### GIVEN INFORMATION

━━━━━━━━━━━━━━━━━━━━

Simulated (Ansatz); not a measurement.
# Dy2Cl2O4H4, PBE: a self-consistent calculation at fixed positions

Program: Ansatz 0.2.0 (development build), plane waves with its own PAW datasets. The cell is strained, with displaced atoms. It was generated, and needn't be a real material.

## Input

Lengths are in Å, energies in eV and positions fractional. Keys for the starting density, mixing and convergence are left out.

━━━━━━━━━━━━━━━━━━━━

### ASSIGNED TASK
Retype the records, line for line.

### EXERCISE ANSWER
Simulated (Ansatz); not a measurement.
# Dy2Cl2O4H4, PBE: a self-consistent calculation at fixed positions

Program: Ansatz 0.2.0 (development build), plane waves with its own PAW datasets. The cell is strained, with displaced atoms. It was generated, and needn't be a real material.

## Input

Lengths are in Å, energies in eV and positions fractional. Keys for the starting density, mixing and convergence are left out.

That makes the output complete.